-- Data listing --
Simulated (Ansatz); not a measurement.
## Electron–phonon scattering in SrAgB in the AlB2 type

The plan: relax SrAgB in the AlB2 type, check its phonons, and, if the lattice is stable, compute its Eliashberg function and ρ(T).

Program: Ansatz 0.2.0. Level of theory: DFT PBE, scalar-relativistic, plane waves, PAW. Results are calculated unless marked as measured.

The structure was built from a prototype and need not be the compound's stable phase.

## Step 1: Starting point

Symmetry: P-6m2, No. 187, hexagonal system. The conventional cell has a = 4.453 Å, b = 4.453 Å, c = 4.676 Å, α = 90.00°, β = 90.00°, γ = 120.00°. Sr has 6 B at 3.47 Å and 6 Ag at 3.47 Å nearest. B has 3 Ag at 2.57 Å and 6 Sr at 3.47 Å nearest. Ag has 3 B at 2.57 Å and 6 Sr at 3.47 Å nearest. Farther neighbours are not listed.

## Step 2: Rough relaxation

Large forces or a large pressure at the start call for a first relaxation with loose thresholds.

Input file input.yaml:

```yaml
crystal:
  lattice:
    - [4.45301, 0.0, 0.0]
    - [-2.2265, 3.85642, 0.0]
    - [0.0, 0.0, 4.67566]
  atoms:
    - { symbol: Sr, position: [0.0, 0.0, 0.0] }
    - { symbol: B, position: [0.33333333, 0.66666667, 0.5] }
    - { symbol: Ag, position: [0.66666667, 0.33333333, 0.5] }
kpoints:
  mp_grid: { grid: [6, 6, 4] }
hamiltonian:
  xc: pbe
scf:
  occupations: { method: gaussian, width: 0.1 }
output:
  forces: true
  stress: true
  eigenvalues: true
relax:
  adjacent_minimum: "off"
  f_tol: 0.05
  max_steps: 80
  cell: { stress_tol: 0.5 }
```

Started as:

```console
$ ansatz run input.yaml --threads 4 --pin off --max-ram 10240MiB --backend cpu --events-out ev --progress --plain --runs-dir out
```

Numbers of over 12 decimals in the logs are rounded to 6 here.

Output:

-- Activity --
Beginning with the line holding "## Step 2: Rough relaxation" and ending with the line holding "Numbers of over", write out the stretch of material above exactly; add no further lines.

-- Answer box --
## Step 2: Rough relaxation

Large forces or a large pressure at the start call for a first relaxation with loose thresholds.

Input file input.yaml:

```yaml
crystal:
  lattice:
    - [4.45301, 0.0, 0.0]
    - [-2.2265, 3.85642, 0.0]
    - [0.0, 0.0, 4.67566]
  atoms:
    - { symbol: Sr, position: [0.0, 0.0, 0.0] }
    - { symbol: B, position: [0.33333333, 0.66666667, 0.5] }
    - { symbol: Ag, position: [0.66666667, 0.33333333, 0.5] }
kpoints:
  mp_grid: { grid: [6, 6, 4] }
hamiltonian:
  xc: pbe
scf:
  occupations: { method: gaussian, width: 0.1 }
output:
  forces: true
  stress: true
  eigenvalues: true
relax:
  adjacent_minimum: "off"
  f_tol: 0.05
  max_steps: 80
  cell: { stress_tol: 0.5 }
```

Started as:

```console
$ ansatz run input.yaml --threads 4 --pin off --max-ram 10240MiB --backend cpu --events-out ev --progress --plain --runs-dir out
```

Numbers of over 12 decimals in the logs are rounded to 6 here.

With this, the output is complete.